****

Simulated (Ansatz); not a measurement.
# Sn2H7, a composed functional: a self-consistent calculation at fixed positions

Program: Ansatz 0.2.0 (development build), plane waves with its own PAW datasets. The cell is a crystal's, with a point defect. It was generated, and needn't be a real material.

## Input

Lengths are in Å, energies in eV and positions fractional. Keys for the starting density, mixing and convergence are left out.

****

ASSIGNMENT — Transcribe the data above exactly as it reads.

WRITTEN ANSWER —
Simulated (Ansatz); not a measurement.
# Sn2H7, a composed functional: a self-consistent calculation at fixed positions

Program: Ansatz 0.2.0 (development build), plane waves with its own PAW datasets. The cell is a crystal's, with a point defect. It was generated, and needn't be a real material.

## Input

Lengths are in Å, energies in eV and positions fractional. Keys for the starting density, mixing and convergence are left out.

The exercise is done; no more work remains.